++++ DATA SHOWN

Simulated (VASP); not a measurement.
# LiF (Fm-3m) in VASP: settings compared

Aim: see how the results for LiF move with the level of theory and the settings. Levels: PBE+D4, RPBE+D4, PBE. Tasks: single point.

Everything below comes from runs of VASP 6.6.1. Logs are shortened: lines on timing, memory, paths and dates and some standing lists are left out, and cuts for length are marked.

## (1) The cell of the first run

++++++++

== ASSIGNMENT ==
Above are some records. Print them all exactly.

== TASK ANSWER ==
Simulated (VASP); not a measurement.
# LiF (Fm-3m) in VASP: settings compared

Aim: see how the results for LiF move with the level of theory and the settings. Levels: PBE+D4, RPBE+D4, PBE. Tasks: single point.

Everything below comes from runs of VASP 6.6.1. Logs are shortened: lines on timing, memory, paths and dates and some standing lists are left out, and cuts for length are marked.

## (1) The cell of the first run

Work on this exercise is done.